Supplied records
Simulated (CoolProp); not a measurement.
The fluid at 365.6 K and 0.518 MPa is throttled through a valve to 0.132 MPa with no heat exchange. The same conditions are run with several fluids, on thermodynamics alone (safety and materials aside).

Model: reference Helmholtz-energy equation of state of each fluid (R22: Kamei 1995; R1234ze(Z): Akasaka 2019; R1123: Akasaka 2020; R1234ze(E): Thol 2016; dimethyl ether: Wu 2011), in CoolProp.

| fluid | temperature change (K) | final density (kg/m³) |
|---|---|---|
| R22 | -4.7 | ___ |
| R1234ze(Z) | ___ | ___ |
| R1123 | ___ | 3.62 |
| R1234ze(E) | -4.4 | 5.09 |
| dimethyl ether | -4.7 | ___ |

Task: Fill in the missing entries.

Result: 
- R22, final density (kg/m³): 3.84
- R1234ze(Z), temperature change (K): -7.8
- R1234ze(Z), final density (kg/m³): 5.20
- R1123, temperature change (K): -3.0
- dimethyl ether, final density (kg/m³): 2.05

Exercise
Take the lines from the first line of the listing to the line containing "The fluid at". Please print them exactly, ends included, with nothing else.

Expected answer
Simulated (CoolProp); not a measurement.
The fluid at 365.6 K and 0.518 MPa is throttled through a valve to 0.132 MPa with no heat exchange. The same conditions are run with several fluids, on thermodynamics alone (safety and materials aside).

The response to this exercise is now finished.